Each record that follows is to be reproduced verbatim.

★ ★ ★ ★ ★ ★ ★

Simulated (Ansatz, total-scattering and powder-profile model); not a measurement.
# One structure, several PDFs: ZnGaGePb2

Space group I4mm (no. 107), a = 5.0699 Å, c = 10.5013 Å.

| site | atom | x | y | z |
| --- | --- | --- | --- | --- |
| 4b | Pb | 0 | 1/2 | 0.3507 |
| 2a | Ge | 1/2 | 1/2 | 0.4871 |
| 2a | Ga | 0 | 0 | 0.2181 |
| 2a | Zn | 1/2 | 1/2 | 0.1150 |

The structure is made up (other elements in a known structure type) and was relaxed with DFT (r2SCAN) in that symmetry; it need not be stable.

★ ★ ★ ★ ★ ★ ★

*Answer box:*
Simulated (Ansatz, total-scattering and powder-profile model); not a measurement.
# One structure, several PDFs: ZnGaGePb2

Space group I4mm (no. 107), a = 5.0699 Å, c = 10.5013 Å.

| site | atom | x | y | z |
| --- | --- | --- | --- | --- |
| 4b | Pb | 0 | 1/2 | 0.3507 |
| 2a | Ge | 1/2 | 1/2 | 0.4871 |
| 2a | Ga | 0 | 0 | 0.2181 |
| 2a | Zn | 1/2 | 1/2 | 0.1150 |

The structure is made up (other elements in a known structure type) and was relaxed with DFT (r2SCAN) in that symmetry; it need not be stable.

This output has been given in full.